***

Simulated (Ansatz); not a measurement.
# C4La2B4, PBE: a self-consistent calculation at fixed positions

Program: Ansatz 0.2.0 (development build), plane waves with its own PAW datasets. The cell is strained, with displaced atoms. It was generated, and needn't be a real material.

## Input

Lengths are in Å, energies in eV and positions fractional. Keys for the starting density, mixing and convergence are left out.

***

**Activity:** An exact copy of every line above is needed.

**Written solution:**
Simulated (Ansatz); not a measurement.
# C4La2B4, PBE: a self-consistent calculation at fixed positions

Program: Ansatz 0.2.0 (development build), plane waves with its own PAW datasets. The cell is strained, with displaced atoms. It was generated, and needn't be a real material.

## Input

Lengths are in Å, energies in eV and positions fractional. Keys for the starting density, mixing and convergence are left out.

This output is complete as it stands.